[Exercise]
Please write out, exactly, every line of the listing from its first line through the one that includes "Electrons near each".

[Information]
Start of Block

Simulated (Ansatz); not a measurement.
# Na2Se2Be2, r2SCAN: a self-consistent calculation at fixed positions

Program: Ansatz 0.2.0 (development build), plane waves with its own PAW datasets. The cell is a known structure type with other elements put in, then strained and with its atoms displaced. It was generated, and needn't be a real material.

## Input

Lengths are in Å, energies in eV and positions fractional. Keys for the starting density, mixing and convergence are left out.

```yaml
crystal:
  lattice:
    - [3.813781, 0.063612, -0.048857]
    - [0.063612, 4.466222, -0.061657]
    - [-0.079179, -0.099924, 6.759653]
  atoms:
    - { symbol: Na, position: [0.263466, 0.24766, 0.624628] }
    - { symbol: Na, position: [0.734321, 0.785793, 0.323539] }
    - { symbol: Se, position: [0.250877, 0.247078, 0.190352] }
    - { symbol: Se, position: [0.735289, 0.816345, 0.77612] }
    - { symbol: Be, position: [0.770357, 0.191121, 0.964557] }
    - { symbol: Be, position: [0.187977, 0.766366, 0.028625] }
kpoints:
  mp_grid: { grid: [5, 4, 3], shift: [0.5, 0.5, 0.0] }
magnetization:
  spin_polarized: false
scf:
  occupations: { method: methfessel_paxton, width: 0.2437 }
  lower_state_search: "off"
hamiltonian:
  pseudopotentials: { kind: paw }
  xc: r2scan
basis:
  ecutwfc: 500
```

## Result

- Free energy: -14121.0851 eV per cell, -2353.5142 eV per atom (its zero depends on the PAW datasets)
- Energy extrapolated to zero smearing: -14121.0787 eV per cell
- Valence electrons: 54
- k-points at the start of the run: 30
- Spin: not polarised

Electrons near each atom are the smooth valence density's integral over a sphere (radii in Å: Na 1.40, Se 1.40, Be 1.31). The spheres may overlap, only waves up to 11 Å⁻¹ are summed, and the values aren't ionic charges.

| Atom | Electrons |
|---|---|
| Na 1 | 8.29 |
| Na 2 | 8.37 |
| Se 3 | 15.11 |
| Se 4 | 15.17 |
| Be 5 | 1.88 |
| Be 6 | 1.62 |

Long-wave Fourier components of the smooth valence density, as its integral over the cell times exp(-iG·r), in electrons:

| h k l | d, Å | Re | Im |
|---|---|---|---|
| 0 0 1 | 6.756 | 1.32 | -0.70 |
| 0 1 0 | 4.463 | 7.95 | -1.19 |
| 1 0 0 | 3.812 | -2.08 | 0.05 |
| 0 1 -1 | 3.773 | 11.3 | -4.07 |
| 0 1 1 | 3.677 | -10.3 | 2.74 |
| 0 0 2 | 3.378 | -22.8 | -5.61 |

End of Block

[Task result]
Simulated (Ansatz); not a measurement.
# Na2Se2Be2, r2SCAN: a self-consistent calculation at fixed positions

Program: Ansatz 0.2.0 (development build), plane waves with its own PAW datasets. The cell is a known structure type with other elements put in, then strained and with its atoms displaced. It was generated, and needn't be a real material.

## Input

Lengths are in Å, energies in eV and positions fractional. Keys for the starting density, mixing and convergence are left out.

```yaml
crystal:
  lattice:
    - [3.813781, 0.063612, -0.048857]
    - [0.063612, 4.466222, -0.061657]
    - [-0.079179, -0.099924, 6.759653]
  atoms:
    - { symbol: Na, position: [0.263466, 0.24766, 0.624628] }
    - { symbol: Na, position: [0.734321, 0.785793, 0.323539] }
    - { symbol: Se, position: [0.250877, 0.247078, 0.190352] }
    - { symbol: Se, position: [0.735289, 0.816345, 0.77612] }
    - { symbol: Be, position: [0.770357, 0.191121, 0.964557] }
    - { symbol: Be, position: [0.187977, 0.766366, 0.028625] }
kpoints:
  mp_grid: { grid: [5, 4, 3], shift: [0.5, 0.5, 0.0] }
magnetization:
  spin_polarized: false
scf:
  occupations: { method: methfessel_paxton, width: 0.2437 }
  lower_state_search: "off"
hamiltonian:
  pseudopotentials: { kind: paw }
  xc: r2scan
basis:
  ecutwfc: 500
```

## Result

- Free energy: -14121.0851 eV per cell, -2353.5142 eV per atom (its zero depends on the PAW datasets)
- Energy extrapolated to zero smearing: -14121.0787 eV per cell
- Valence electrons: 54
- k-points at the start of the run: 30
- Spin: not polarised

Electrons near each atom are the smooth valence density's integral over a sphere (radii in Å: Na 1.40, Se 1.40, Be 1.31). The spheres may overlap, only waves up to 11 Å⁻¹ are summed, and the values aren't ionic charges.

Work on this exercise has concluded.